(Work task) Below are lines of data; restate word for word those running from the line containing "Each row applies" to the line containing "0.00 | 4.28 |", inclusive, and no others.

╭─ Supplied data

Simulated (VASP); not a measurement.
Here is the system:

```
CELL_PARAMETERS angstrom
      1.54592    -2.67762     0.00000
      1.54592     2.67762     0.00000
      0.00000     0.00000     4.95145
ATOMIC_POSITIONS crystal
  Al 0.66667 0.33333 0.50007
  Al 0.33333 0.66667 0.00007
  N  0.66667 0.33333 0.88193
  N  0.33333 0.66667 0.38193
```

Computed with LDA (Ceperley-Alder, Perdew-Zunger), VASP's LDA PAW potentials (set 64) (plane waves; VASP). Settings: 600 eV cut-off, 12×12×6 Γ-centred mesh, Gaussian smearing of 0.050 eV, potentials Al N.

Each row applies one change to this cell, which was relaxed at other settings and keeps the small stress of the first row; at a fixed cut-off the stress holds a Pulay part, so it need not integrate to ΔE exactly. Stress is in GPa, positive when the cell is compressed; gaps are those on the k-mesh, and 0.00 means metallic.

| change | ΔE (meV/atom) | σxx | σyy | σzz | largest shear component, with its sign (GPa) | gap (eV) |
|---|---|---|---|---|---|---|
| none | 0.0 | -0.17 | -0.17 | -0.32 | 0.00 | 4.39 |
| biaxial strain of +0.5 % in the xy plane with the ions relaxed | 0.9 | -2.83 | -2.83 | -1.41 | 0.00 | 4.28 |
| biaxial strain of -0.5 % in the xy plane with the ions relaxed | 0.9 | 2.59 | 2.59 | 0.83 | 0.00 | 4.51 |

╰─

(Worked solution)
Each row applies one change to this cell, which was relaxed at other settings and keeps the small stress of the first row; at a fixed cut-off the stress holds a Pulay part, so it need not integrate to ΔE exactly. Stress is in GPa, positive when the cell is compressed; gaps are those on the k-mesh, and 0.00 means metallic.

| change | ΔE (meV/atom) | σxx | σyy | σzz | largest shear component, with its sign (GPa) | gap (eV) |
|---|---|---|---|---|---|---|
| none | 0.0 | -0.17 | -0.17 | -0.32 | 0.00 | 4.39 |
| biaxial strain of +0.5 % in the xy plane with the ions relaxed | 0.9 | -2.83 | -2.83 | -1.41 | 0.00 | 4.28 |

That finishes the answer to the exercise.